**GIVEN ENTRIES**
....

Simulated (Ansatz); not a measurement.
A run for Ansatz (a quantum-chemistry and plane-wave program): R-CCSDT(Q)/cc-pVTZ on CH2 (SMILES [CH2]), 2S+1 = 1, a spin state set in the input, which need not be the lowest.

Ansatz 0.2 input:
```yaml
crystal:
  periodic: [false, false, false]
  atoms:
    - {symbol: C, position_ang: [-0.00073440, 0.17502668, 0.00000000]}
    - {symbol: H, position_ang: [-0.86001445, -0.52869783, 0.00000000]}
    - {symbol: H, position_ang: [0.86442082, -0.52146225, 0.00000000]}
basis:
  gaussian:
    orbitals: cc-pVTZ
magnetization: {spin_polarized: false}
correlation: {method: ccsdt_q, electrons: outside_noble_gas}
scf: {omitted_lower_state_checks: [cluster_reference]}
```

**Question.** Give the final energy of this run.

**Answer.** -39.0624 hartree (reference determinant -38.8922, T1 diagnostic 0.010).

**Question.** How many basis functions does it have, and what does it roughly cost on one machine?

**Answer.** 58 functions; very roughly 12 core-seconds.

....

**WORK ITEM**
Word for word, quote the lines of the material from the first line through the line with "on one machine?", both ends included.

**YOUR SOLUTION**
Simulated (Ansatz); not a measurement.
A run for Ansatz (a quantum-chemistry and plane-wave program): R-CCSDT(Q)/cc-pVTZ on CH2 (SMILES [CH2]), 2S+1 = 1, a spin state set in the input, which need not be the lowest.

Ansatz 0.2 input:
```yaml
crystal:
  periodic: [false, false, false]
  atoms:
    - {symbol: C, position_ang: [-0.00073440, 0.17502668, 0.00000000]}
    - {symbol: H, position_ang: [-0.86001445, -0.52869783, 0.00000000]}
    - {symbol: H, position_ang: [0.86442082, -0.52146225, 0.00000000]}
basis:
  gaussian:
    orbitals: cc-pVTZ
magnetization: {spin_polarized: false}
correlation: {method: ccsdt_q, electrons: outside_noble_gas}
scf: {omitted_lower_state_checks: [cluster_reference]}
```

**Question.** Give the final energy of this run.

**Answer.** -39.0624 hartree (reference determinant -38.8922, T1 diagnostic 0.010).

**Question.** How many basis functions does it have, and what does it roughly cost on one machine?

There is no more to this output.